# # # # #
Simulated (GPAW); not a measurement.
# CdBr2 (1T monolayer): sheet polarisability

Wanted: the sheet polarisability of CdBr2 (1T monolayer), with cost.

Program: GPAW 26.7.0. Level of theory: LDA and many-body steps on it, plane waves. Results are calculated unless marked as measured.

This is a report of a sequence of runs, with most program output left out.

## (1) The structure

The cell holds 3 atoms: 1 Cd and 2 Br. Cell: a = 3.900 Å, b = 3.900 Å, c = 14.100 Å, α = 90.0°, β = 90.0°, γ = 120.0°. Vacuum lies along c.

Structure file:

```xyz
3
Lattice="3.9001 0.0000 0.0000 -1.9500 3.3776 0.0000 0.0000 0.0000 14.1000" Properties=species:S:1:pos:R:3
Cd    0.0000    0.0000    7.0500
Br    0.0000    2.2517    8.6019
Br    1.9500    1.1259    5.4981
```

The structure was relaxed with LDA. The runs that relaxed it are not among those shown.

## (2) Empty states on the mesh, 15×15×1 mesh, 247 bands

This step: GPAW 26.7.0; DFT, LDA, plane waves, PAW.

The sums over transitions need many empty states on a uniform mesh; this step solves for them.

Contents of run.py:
# # # # #

» Exercise:
The material shown above is to be retyped in full, without alteration.

» Reply:
Simulated (GPAW); not a measurement.
# CdBr2 (1T monolayer): sheet polarisability

Wanted: the sheet polarisability of CdBr2 (1T monolayer), with cost.

Program: GPAW 26.7.0. Level of theory: LDA and many-body steps on it, plane waves. Results are calculated unless marked as measured.

This is a report of a sequence of runs, with most program output left out.

## (1) The structure

The cell holds 3 atoms: 1 Cd and 2 Br. Cell: a = 3.900 Å, b = 3.900 Å, c = 14.100 Å, α = 90.0°, β = 90.0°, γ = 120.0°. Vacuum lies along c.

Structure file:

```xyz
3
Lattice="3.9001 0.0000 0.0000 -1.9500 3.3776 0.0000 0.0000 0.0000 14.1000" Properties=species:S:1:pos:R:3
Cd    0.0000    0.0000    7.0500
Br    0.0000    2.2517    8.6019
Br    1.9500    1.1259    5.4981
```

The structure was relaxed with LDA. The runs that relaxed it are not among those shown.

## (2) Empty states on the mesh, 15×15×1 mesh, 247 bands

This step: GPAW 26.7.0; DFT, LDA, plane waves, PAW.

The sums over transitions need many empty states on a uniform mesh; this step solves for them.

Contents of run.py:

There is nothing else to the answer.